| Activity |
Return only that part of the material below which starts with the line containing "Aim: the formation" and goes on through the line containing "at zero pressure**", restated exactly.

[Supplied material Boundary: Start]

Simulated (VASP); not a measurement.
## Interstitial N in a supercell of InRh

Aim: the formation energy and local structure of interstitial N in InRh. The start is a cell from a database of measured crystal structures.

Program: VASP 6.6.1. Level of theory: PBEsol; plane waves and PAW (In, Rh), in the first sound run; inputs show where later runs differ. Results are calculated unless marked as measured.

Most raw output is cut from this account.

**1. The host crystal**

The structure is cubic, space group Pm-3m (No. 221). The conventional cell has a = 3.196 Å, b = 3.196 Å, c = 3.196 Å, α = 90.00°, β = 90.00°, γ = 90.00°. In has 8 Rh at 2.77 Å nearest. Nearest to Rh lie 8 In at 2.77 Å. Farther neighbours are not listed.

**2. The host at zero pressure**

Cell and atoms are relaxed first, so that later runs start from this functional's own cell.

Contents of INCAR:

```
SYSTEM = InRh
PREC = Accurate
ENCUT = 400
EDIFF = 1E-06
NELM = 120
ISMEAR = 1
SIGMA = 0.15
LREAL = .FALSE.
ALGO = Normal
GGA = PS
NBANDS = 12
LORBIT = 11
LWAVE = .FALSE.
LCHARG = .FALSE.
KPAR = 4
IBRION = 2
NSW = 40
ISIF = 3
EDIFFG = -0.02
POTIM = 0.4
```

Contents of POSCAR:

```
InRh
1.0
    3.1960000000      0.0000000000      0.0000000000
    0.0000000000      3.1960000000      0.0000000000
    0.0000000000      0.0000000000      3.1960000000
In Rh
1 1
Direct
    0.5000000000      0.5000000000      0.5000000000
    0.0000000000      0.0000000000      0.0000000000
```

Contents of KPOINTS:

[Supplied material Boundary: End]

| Exercise solution |
Aim: the formation energy and local structure of interstitial N in InRh. The start is a cell from a database of measured crystal structures.

Program: VASP 6.6.1. Level of theory: PBEsol; plane waves and PAW (In, Rh), in the first sound run; inputs show where later runs differ. Results are calculated unless marked as measured.

Most raw output is cut from this account.

**1. The host crystal**

The structure is cubic, space group Pm-3m (No. 221). The conventional cell has a = 3.196 Å, b = 3.196 Å, c = 3.196 Å, α = 90.00°, β = 90.00°, γ = 90.00°. In has 8 Rh at 2.77 Å nearest. Nearest to Rh lie 8 In at 2.77 Å. Farther neighbours are not listed.

**2. The host at zero pressure**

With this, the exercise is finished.